ASSIGNED TASK:
Once you have reviewed the listing below, restate it word for word.

◆ ◆ ◆

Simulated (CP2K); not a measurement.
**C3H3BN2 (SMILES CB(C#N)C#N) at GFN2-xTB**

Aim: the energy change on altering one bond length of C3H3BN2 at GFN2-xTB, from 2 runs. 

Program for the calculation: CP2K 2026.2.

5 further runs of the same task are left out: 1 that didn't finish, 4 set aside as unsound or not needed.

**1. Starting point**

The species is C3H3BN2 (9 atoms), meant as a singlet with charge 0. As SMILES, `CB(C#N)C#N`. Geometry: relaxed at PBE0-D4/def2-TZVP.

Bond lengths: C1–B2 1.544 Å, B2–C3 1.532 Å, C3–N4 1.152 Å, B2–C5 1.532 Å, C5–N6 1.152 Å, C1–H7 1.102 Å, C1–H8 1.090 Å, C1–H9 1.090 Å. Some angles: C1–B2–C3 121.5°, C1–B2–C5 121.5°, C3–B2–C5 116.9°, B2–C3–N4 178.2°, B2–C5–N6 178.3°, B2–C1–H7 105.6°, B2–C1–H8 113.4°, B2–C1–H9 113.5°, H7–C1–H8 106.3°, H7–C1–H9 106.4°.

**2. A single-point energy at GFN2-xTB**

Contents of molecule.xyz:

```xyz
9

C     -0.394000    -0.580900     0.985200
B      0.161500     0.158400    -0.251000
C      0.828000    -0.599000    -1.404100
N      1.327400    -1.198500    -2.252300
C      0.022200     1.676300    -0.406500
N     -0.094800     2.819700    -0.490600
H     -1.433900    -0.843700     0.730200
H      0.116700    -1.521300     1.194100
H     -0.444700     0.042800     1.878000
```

◆ ◆ ◆

RESULT:
Simulated (CP2K); not a measurement.
**C3H3BN2 (SMILES CB(C#N)C#N) at GFN2-xTB**

Aim: the energy change on altering one bond length of C3H3BN2 at GFN2-xTB, from 2 runs. 

Program for the calculation: CP2K 2026.2.

5 further runs of the same task are left out: 1 that didn't finish, 4 set aside as unsound or not needed.

**1. Starting point**

The species is C3H3BN2 (9 atoms), meant as a singlet with charge 0. As SMILES, `CB(C#N)C#N`. Geometry: relaxed at PBE0-D4/def2-TZVP.

Bond lengths: C1–B2 1.544 Å, B2–C3 1.532 Å, C3–N4 1.152 Å, B2–C5 1.532 Å, C5–N6 1.152 Å, C1–H7 1.102 Å, C1–H8 1.090 Å, C1–H9 1.090 Å. Some angles: C1–B2–C3 121.5°, C1–B2–C5 121.5°, C3–B2–C5 116.9°, B2–C3–N4 178.2°, B2–C5–N6 178.3°, B2–C1–H7 105.6°, B2–C1–H8 113.4°, B2–C1–H9 113.5°, H7–C1–H8 106.3°, H7–C1–H9 106.4°.

**2. A single-point energy at GFN2-xTB**

Contents of molecule.xyz:

```xyz
9

C     -0.394000    -0.580900     0.985200
B      0.161500     0.158400    -0.251000
C      0.828000    -0.599000    -1.404100
N      1.327400    -1.198500    -2.252300
C      0.022200     1.676300    -0.406500
N     -0.094800     2.819700    -0.490600
H     -1.433900    -0.843700     0.730200
H      0.116700    -1.521300     1.194100
H     -0.444700     0.042800     1.878000
```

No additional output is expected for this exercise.